■ WORK REQUEST:
Please make an exact transcription of all the data that follows.

-------

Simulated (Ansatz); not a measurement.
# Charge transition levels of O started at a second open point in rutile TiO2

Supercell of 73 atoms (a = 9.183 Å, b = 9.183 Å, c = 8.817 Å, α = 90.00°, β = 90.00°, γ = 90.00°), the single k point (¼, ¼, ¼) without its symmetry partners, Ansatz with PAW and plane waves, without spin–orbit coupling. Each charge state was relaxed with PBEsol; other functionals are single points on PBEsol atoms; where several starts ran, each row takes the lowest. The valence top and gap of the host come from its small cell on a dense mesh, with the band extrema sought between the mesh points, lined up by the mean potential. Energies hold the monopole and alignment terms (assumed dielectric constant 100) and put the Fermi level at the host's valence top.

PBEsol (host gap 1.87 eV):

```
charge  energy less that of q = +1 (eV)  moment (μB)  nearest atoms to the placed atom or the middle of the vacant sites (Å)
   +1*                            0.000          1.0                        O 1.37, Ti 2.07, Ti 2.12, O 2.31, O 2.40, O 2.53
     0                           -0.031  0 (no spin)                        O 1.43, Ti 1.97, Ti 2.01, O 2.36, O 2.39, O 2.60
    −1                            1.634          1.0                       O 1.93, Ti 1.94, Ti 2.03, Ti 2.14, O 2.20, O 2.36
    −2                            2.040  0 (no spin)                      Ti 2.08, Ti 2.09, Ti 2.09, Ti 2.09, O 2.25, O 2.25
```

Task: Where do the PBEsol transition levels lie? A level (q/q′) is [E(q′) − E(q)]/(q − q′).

-------

■ TASK OUTPUT:
Simulated (Ansatz); not a measurement.
# Charge transition levels of O started at a second open point in rutile TiO2

Supercell of 73 atoms (a = 9.183 Å, b = 9.183 Å, c = 8.817 Å, α = 90.00°, β = 90.00°, γ = 90.00°), the single k point (¼, ¼, ¼) without its symmetry partners, Ansatz with PAW and plane waves, without spin–orbit coupling. Each charge state was relaxed with PBEsol; other functionals are single points on PBEsol atoms; where several starts ran, each row takes the lowest. The valence top and gap of the host come from its small cell on a dense mesh, with the band extrema sought between the mesh points, lined up by the mean potential. Energies hold the monopole and alignment terms (assumed dielectric constant 100) and put the Fermi level at the host's valence top.

PBEsol (host gap 1.87 eV):

```
charge  energy less that of q = +1 (eV)  moment (μB)  nearest atoms to the placed atom or the middle of the vacant sites (Å)
   +1*                            0.000          1.0                        O 1.37, Ti 2.07, Ti 2.12, O 2.31, O 2.40, O 2.53
     0                           -0.031  0 (no spin)                        O 1.43, Ti 1.97, Ti 2.01, O 2.36, O 2.39, O 2.60
    −1                            1.634          1.0                       O 1.93, Ti 1.94, Ti 2.03, Ti 2.14, O 2.20, O 2.36
    −2                            2.040  0 (no spin)                      Ti 2.08, Ti 2.09, Ti 2.09, Ti 2.09, O 2.25, O 2.25
```

Task: Where do the PBEsol transition levels lie? A level (q/q′) is [E(q′) − E(q)]/(q − q′).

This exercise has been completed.